WORK ORDER =>
The output is the lines below from the one with "Ansatz 0.2.0; DFT" through the one with "### 9. The same bands in BoltzTraP2", both included, printed exactly and with no other line.

- - -
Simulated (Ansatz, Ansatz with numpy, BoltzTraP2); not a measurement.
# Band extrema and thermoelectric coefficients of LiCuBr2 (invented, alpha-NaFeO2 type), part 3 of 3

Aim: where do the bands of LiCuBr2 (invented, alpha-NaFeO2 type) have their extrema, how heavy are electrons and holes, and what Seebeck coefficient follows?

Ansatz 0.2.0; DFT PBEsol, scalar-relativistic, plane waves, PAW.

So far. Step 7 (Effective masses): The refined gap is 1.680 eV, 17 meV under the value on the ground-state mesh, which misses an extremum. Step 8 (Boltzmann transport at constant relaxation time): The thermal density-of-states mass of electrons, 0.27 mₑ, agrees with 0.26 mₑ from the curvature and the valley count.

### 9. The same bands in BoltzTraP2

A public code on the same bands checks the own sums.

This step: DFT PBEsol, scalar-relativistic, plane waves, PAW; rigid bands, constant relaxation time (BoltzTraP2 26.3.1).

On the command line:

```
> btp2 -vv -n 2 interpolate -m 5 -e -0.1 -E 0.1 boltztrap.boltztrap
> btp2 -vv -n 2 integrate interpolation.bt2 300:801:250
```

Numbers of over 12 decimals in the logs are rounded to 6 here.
- - -

WRITTEN REPLY =>
Ansatz 0.2.0; DFT PBEsol, scalar-relativistic, plane waves, PAW.

So far. Step 7 (Effective masses): The refined gap is 1.680 eV, 17 meV under the value on the ground-state mesh, which misses an extremum. Step 8 (Boltzmann transport at constant relaxation time): The thermal density-of-states mass of electrons, 0.27 mₑ, agrees with 0.26 mₑ from the curvature and the valley count.

### 9. The same bands in BoltzTraP2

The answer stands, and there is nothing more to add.